(Beginning of Material supplied)

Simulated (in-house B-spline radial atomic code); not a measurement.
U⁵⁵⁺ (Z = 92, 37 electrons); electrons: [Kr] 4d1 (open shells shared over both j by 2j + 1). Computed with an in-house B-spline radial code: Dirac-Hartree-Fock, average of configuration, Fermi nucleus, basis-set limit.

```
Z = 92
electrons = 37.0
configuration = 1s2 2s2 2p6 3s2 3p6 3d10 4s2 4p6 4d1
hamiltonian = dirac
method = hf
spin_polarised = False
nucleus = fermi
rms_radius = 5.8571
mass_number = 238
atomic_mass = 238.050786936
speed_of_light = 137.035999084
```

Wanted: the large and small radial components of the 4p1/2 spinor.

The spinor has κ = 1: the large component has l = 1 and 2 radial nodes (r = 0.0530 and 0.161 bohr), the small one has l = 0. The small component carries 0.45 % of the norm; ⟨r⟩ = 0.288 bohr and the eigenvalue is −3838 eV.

(End of Material supplied)

Write out exactly the lines that fall from the line with "U⁵⁵⁺ (Z = 92, 37" to the line with "Wanted: the large" in the records above, keeping both ends.

U⁵⁵⁺ (Z = 92, 37 electrons); electrons: [Kr] 4d1 (open shells shared over both j by 2j + 1). Computed with an in-house B-spline radial code: Dirac-Hartree-Fock, average of configuration, Fermi nucleus, basis-set limit.

```
Z = 92
electrons = 37.0
configuration = 1s2 2s2 2p6 3s2 3p6 3d10 4s2 4p6 4d1
hamiltonian = dirac
method = hf
spin_polarised = False
nucleus = fermi
rms_radius = 5.8571
mass_number = 238
atomic_mass = 238.050786936
speed_of_light = 137.035999084
```

Wanted: the large and small radial components of the 4p1/2 spinor.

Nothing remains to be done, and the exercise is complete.